......

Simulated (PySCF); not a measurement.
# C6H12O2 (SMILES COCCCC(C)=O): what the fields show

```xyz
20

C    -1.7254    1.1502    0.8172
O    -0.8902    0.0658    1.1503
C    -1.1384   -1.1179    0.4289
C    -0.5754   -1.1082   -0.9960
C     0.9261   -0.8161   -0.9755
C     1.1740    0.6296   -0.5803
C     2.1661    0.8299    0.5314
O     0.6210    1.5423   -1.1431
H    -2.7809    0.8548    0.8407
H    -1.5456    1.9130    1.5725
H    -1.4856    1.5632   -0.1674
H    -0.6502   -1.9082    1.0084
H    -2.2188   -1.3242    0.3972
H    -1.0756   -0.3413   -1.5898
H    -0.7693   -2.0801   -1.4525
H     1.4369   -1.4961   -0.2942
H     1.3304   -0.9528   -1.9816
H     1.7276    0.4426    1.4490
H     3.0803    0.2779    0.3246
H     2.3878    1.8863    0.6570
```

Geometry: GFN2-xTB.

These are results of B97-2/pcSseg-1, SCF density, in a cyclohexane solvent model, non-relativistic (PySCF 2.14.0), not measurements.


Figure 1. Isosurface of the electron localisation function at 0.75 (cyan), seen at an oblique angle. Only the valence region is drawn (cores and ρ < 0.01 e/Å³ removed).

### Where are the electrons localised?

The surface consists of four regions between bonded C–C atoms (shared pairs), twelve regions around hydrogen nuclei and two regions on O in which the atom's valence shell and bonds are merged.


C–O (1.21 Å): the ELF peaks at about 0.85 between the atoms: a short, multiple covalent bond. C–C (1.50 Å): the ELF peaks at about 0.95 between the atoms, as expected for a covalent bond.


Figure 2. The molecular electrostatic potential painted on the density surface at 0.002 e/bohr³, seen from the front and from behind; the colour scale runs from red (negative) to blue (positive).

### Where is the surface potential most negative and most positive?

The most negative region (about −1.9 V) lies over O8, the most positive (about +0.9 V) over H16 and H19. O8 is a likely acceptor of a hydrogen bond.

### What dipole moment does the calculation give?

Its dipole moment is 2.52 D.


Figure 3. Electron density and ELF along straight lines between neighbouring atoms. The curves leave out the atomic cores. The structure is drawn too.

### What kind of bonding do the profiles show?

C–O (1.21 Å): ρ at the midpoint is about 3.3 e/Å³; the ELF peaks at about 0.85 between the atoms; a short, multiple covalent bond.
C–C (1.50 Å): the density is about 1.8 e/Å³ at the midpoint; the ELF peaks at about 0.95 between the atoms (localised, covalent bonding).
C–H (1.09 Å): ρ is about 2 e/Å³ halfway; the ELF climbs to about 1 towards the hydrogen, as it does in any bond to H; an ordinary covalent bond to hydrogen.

......

**Work item**
Although the records may continue, retype only the lines from the first one through the one containing "### Where are the electrons localised?", exactly as they appear.

**Written solution**
Simulated (PySCF); not a measurement.
# C6H12O2 (SMILES COCCCC(C)=O): what the fields show

```xyz
20

C    -1.7254    1.1502    0.8172
O    -0.8902    0.0658    1.1503
C    -1.1384   -1.1179    0.4289
C    -0.5754   -1.1082   -0.9960
C     0.9261   -0.8161   -0.9755
C     1.1740    0.6296   -0.5803
C     2.1661    0.8299    0.5314
O     0.6210    1.5423   -1.1431
H    -2.7809    0.8548    0.8407
H    -1.5456    1.9130    1.5725
H    -1.4856    1.5632   -0.1674
H    -0.6502   -1.9082    1.0084
H    -2.2188   -1.3242    0.3972
H    -1.0756   -0.3413   -1.5898
H    -0.7693   -2.0801   -1.4525
H     1.4369   -1.4961   -0.2942
H     1.3304   -0.9528   -1.9816
H     1.7276    0.4426    1.4490
H     3.0803    0.2779    0.3246
H     2.3878    1.8863    0.6570
```

Geometry: GFN2-xTB.

These are results of B97-2/pcSseg-1, SCF density, in a cyclohexane solvent model, non-relativistic (PySCF 2.14.0), not measurements.


Figure 1. Isosurface of the electron localisation function at 0.75 (cyan), seen at an oblique angle. Only the valence region is drawn (cores and ρ < 0.01 e/Å³ removed).

### Where are the electrons localised?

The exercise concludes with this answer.